Information given –
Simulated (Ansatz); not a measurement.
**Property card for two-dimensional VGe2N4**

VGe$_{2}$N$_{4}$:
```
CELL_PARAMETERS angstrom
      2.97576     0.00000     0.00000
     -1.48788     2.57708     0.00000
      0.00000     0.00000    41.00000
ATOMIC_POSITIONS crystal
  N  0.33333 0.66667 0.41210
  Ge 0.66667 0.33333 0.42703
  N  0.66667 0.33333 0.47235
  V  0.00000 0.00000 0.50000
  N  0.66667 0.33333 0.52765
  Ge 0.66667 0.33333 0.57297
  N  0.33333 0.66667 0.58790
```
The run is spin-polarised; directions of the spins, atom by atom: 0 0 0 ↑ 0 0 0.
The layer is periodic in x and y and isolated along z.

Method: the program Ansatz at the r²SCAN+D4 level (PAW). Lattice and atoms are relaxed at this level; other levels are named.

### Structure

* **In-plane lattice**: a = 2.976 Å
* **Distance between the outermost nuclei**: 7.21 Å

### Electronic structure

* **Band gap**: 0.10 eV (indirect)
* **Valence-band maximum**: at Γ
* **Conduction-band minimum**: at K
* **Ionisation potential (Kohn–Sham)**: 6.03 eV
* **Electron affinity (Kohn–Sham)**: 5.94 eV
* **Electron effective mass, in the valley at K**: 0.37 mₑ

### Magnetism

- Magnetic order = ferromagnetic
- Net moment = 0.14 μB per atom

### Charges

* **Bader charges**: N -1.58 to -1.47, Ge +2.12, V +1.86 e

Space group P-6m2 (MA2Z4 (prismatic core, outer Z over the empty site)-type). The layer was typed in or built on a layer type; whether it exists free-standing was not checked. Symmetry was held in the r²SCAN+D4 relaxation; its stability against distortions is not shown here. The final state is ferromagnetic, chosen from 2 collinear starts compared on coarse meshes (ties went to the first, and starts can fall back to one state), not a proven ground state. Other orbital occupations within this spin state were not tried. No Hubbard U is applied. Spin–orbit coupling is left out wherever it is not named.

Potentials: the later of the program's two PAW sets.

Work task – Quote in full each line from the top of the records above through the line with "- Magnetic order = ferromagnetic"; stop after that line.

Response –
Simulated (Ansatz); not a measurement.
**Property card for two-dimensional VGe2N4**

VGe$_{2}$N$_{4}$:
```
CELL_PARAMETERS angstrom
      2.97576     0.00000     0.00000
     -1.48788     2.57708     0.00000
      0.00000     0.00000    41.00000
ATOMIC_POSITIONS crystal
  N  0.33333 0.66667 0.41210
  Ge 0.66667 0.33333 0.42703
  N  0.66667 0.33333 0.47235
  V  0.00000 0.00000 0.50000
  N  0.66667 0.33333 0.52765
  Ge 0.66667 0.33333 0.57297
  N  0.33333 0.66667 0.58790
```
The run is spin-polarised; directions of the spins, atom by atom: 0 0 0 ↑ 0 0 0.
The layer is periodic in x and y and isolated along z.

Method: the program Ansatz at the r²SCAN+D4 level (PAW). Lattice and atoms are relaxed at this level; other levels are named.

### Structure

* **In-plane lattice**: a = 2.976 Å
* **Distance between the outermost nuclei**: 7.21 Å

### Electronic structure

* **Band gap**: 0.10 eV (indirect)
* **Valence-band maximum**: at Γ
* **Conduction-band minimum**: at K
* **Ionisation potential (Kohn–Sham)**: 6.03 eV
* **Electron affinity (Kohn–Sham)**: 5.94 eV
* **Electron effective mass, in the valley at K**: 0.37 mₑ

### Magnetism

- Magnetic order = ferromagnetic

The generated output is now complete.